● WORK TASK
Could you give every record again, exactly as it reads?

* * * * * * * * *

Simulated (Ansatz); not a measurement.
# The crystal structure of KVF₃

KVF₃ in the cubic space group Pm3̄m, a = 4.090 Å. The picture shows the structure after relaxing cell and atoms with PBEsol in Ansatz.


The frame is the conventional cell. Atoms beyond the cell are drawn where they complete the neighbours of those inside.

* * * * * * * * *

● TASK RESULT
Simulated (Ansatz); not a measurement.
# The crystal structure of KVF₃

KVF₃ in the cubic space group Pm3̄m, a = 4.090 Å. The picture shows the structure after relaxing cell and atoms with PBEsol in Ansatz.


The frame is the conventional cell. Atoms beyond the cell are drawn where they complete the neighbours of those inside.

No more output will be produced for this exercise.